◆ Work task: Give all the records again, with no alterations.

◆ Entries provided:
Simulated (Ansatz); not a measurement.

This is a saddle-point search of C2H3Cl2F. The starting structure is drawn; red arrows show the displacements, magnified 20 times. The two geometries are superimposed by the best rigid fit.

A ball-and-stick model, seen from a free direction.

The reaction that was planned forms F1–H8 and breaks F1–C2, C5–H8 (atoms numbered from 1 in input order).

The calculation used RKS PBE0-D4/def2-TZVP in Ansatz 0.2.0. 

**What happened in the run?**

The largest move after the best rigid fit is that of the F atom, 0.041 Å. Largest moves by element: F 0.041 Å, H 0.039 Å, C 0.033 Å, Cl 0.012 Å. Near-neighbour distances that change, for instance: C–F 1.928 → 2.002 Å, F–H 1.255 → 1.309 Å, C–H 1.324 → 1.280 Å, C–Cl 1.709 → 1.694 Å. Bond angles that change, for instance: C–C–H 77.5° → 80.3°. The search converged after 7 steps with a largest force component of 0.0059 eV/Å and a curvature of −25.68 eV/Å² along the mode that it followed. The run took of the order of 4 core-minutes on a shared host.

◆ Written reply:
Simulated (Ansatz); not a measurement.

This is a saddle-point search of C2H3Cl2F. The starting structure is drawn; red arrows show the displacements, magnified 20 times. The two geometries are superimposed by the best rigid fit.

A ball-and-stick model, seen from a free direction.

The reaction that was planned forms F1–H8 and breaks F1–C2, C5–H8 (atoms numbered from 1 in input order).

The calculation used RKS PBE0-D4/def2-TZVP in Ansatz 0.2.0. 

**What happened in the run?**

The largest move after the best rigid fit is that of the F atom, 0.041 Å. Largest moves by element: F 0.041 Å, H 0.039 Å, C 0.033 Å, Cl 0.012 Å. Near-neighbour distances that change, for instance: C–F 1.928 → 2.002 Å, F–H 1.255 → 1.309 Å, C–H 1.324 → 1.280 Å, C–Cl 1.709 → 1.694 Å. Bond angles that change, for instance: C–C–H 77.5° → 80.3°. The search converged after 7 steps with a largest force component of 0.0059 eV/Å and a curvature of −25.68 eV/Å² along the mode that it followed. The run took of the order of 4 core-minutes on a shared host.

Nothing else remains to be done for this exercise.